◆ Work instruction: The whole listing must be returned exactly, with no line missing.

══ Stored data

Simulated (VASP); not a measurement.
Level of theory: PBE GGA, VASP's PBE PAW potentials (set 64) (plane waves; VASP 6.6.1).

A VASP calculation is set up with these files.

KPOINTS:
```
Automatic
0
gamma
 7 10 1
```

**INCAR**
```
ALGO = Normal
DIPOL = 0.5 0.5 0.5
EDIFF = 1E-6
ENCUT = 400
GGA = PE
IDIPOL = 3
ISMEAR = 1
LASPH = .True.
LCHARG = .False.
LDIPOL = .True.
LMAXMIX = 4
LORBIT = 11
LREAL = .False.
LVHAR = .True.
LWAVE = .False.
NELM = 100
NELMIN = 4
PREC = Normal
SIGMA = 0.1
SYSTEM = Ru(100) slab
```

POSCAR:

════

◆ Written solution:
Simulated (VASP); not a measurement.
Level of theory: PBE GGA, VASP's PBE PAW potentials (set 64) (plane waves; VASP 6.6.1).

A VASP calculation is set up with these files.

KPOINTS:
```
Automatic
0
gamma
 7 10 1
```

**INCAR**
```
ALGO = Normal
DIPOL = 0.5 0.5 0.5
EDIFF = 1E-6
ENCUT = 400
GGA = PE
IDIPOL = 3
ISMEAR = 1
LASPH = .True.
LCHARG = .False.
LDIPOL = .True.
LMAXMIX = 4
LORBIT = 11
LREAL = .False.
LVHAR = .True.
LWAVE = .False.
NELM = 100
NELMIN = 4
PREC = Normal
SIGMA = 0.1
SYSTEM = Ru(100) slab
```

POSCAR:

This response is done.